REQUIREMENT: Only the lines below starting at the one that contains "Errors of D" and ending at the one that contains "The coordination numbers" are to be reproduced, exactly and with both ends kept.

MATERIAL PROVIDED:
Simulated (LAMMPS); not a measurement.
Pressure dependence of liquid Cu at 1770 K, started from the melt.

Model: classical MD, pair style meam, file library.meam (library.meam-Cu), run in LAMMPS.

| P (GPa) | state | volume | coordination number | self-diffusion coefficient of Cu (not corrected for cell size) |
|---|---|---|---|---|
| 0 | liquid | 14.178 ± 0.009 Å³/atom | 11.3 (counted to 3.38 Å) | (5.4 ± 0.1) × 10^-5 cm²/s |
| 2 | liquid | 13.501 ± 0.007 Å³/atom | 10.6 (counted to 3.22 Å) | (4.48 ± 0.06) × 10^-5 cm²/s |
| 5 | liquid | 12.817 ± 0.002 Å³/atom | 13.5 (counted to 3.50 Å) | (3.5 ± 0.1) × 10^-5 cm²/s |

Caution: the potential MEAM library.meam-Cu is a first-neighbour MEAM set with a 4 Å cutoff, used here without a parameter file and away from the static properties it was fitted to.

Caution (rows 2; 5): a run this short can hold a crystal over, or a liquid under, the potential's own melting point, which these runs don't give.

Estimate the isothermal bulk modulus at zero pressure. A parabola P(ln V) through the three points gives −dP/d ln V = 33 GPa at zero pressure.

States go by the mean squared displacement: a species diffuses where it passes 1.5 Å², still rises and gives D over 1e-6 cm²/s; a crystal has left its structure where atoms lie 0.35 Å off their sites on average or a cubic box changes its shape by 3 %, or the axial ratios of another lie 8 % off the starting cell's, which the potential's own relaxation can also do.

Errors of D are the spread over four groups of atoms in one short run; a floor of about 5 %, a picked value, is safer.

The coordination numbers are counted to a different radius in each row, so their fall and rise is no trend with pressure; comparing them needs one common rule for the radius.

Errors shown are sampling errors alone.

ANSWER SECTION:
Errors of D are the spread over four groups of atoms in one short run; a floor of about 5 %, a picked value, is safer.

The coordination numbers are counted to a different radius in each row, so their fall and rise is no trend with pressure; comparing them needs one common rule for the radius.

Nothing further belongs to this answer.